(SUPPLIED MATERIAL Opens)

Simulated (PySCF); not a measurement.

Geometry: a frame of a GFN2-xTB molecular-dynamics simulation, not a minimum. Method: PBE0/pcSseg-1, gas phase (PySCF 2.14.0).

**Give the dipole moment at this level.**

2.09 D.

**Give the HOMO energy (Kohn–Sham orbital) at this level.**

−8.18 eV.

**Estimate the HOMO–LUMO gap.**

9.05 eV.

(SUPPLIED MATERIAL Closes)

The lines above, starting at the one with "orbital) at this level.**" and ending at the one with "the HOMO–LUMO gap.**", are the only ones to return, exactly as written.

[EXPECTED ANSWER]:
**Give the HOMO energy (Kohn–Sham orbital) at this level.**

−8.18 eV.

**Estimate the HOMO–LUMO gap.**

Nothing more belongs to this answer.